(EXTRACTED INFORMATION)
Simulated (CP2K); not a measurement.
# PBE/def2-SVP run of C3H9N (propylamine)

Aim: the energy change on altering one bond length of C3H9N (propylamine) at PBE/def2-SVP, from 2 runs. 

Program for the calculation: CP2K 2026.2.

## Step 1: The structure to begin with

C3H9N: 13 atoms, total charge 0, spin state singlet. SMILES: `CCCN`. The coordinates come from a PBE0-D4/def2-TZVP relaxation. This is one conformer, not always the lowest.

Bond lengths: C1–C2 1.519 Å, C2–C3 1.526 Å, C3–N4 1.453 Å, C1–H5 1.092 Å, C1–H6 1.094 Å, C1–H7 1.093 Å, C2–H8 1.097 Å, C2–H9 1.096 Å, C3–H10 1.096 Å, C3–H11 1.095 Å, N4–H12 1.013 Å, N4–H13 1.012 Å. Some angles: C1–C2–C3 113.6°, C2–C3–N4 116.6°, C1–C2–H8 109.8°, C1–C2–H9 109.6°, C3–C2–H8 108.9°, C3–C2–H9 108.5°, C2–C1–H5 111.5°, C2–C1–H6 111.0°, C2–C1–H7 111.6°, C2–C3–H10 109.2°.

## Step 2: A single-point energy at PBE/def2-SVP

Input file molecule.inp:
(End EXTRACTED INFORMATION)

**ASSIGNMENT**
The lines to extract from the data above begin with the line containing "# PBE/def2-SVP run of C3H9N (propylamine)" and end with the line containing "## Step 2: A". Extract them exactly, including both.

**RESULT**
# PBE/def2-SVP run of C3H9N (propylamine)

Aim: the energy change on altering one bond length of C3H9N (propylamine) at PBE/def2-SVP, from 2 runs. 

Program for the calculation: CP2K 2026.2.

## Step 1: The structure to begin with

C3H9N: 13 atoms, total charge 0, spin state singlet. SMILES: `CCCN`. The coordinates come from a PBE0-D4/def2-TZVP relaxation. This is one conformer, not always the lowest.

Bond lengths: C1–C2 1.519 Å, C2–C3 1.526 Å, C3–N4 1.453 Å, C1–H5 1.092 Å, C1–H6 1.094 Å, C1–H7 1.093 Å, C2–H8 1.097 Å, C2–H9 1.096 Å, C3–H10 1.096 Å, C3–H11 1.095 Å, N4–H12 1.013 Å, N4–H13 1.012 Å. Some angles: C1–C2–C3 113.6°, C2–C3–N4 116.6°, C1–C2–H8 109.8°, C1–C2–H9 109.6°, C3–C2–H8 108.9°, C3–C2–H9 108.5°, C2–C1–H5 111.5°, C2–C1–H6 111.0°, C2–C1–H7 111.6°, C2–C3–H10 109.2°.

## Step 2: A single-point energy at PBE/def2-SVP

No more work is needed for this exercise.